**Entries provided**.
▬▬▬

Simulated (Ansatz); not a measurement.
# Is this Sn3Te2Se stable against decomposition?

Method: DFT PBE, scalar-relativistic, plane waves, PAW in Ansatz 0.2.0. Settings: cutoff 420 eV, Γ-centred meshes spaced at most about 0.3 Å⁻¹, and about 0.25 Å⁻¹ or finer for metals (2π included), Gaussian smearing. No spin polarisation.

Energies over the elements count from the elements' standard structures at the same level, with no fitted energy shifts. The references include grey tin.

▬▬▬

**Assignment**. This exercise calls for every record above to be written out again exactly.

**Task answer**.
Simulated (Ansatz); not a measurement.
# Is this Sn3Te2Se stable against decomposition?

Method: DFT PBE, scalar-relativistic, plane waves, PAW in Ansatz 0.2.0. Settings: cutoff 420 eV, Γ-centred meshes spaced at most about 0.3 Å⁻¹, and about 0.25 Å⁻¹ or finer for metals (2π included), Gaussian smearing. No spin polarisation.

Energies over the elements count from the elements' standard structures at the same level, with no fitted energy shifts. The references include grey tin.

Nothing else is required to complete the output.